» Work request
Without altering a single character, set down all of the data below.

** Opening Supplied information block **
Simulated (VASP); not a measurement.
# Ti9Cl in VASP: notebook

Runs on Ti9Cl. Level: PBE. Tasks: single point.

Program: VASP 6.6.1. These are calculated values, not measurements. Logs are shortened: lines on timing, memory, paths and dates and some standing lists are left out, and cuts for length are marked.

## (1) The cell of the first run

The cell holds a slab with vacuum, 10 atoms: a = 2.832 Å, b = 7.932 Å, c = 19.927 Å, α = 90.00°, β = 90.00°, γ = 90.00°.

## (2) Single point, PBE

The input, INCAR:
** Closing Supplied information block **

» Exercise solution
Simulated (VASP); not a measurement.
# Ti9Cl in VASP: notebook

Runs on Ti9Cl. Level: PBE. Tasks: single point.

Program: VASP 6.6.1. These are calculated values, not measurements. Logs are shortened: lines on timing, memory, paths and dates and some standing lists are left out, and cuts for length are marked.

## (1) The cell of the first run

The cell holds a slab with vacuum, 10 atoms: a = 2.832 Å, b = 7.932 Å, c = 19.927 Å, α = 90.00°, β = 90.00°, γ = 90.00°.

## (2) Single point, PBE

The input, INCAR:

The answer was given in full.